*DATASET EXCERPTS:*
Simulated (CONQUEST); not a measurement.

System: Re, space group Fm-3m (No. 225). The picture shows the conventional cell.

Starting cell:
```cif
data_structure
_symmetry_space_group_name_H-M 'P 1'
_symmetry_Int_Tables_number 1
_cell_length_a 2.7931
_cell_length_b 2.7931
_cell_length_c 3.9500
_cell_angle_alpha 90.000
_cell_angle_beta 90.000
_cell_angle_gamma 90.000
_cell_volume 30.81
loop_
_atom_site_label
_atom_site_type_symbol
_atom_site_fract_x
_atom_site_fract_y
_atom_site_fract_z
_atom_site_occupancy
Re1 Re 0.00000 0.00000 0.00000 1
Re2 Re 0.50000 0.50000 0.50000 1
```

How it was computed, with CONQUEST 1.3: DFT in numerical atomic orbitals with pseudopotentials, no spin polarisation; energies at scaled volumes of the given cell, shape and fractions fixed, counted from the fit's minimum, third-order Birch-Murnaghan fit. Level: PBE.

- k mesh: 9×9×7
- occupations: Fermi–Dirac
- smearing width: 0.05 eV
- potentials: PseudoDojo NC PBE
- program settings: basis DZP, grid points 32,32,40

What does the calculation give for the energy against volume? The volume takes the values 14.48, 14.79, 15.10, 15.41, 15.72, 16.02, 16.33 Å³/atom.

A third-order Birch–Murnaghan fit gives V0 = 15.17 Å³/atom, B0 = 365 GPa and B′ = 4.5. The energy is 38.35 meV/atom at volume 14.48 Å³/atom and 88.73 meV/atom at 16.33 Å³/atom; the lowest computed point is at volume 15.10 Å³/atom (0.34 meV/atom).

*WORK ORDER:*
From the first line of the listing above to the line that contains "- potentials: PseudoDojo NC PBE", inclusive, restate every line word for word. Nothing else belongs in the answer.

*TASK RESPONSE:*
Simulated (CONQUEST); not a measurement.

System: Re, space group Fm-3m (No. 225). The picture shows the conventional cell.

Starting cell:
```cif
data_structure
_symmetry_space_group_name_H-M 'P 1'
_symmetry_Int_Tables_number 1
_cell_length_a 2.7931
_cell_length_b 2.7931
_cell_length_c 3.9500
_cell_angle_alpha 90.000
_cell_angle_beta 90.000
_cell_angle_gamma 90.000
_cell_volume 30.81
loop_
_atom_site_label
_atom_site_type_symbol
_atom_site_fract_x
_atom_site_fract_y
_atom_site_fract_z
_atom_site_occupancy
Re1 Re 0.00000 0.00000 0.00000 1
Re2 Re 0.50000 0.50000 0.50000 1
```

How it was computed, with CONQUEST 1.3: DFT in numerical atomic orbitals with pseudopotentials, no spin polarisation; energies at scaled volumes of the given cell, shape and fractions fixed, counted from the fit's minimum, third-order Birch-Murnaghan fit. Level: PBE.

- k mesh: 9×9×7
- occupations: Fermi–Dirac
- smearing width: 0.05 eV
- potentials: PseudoDojo NC PBE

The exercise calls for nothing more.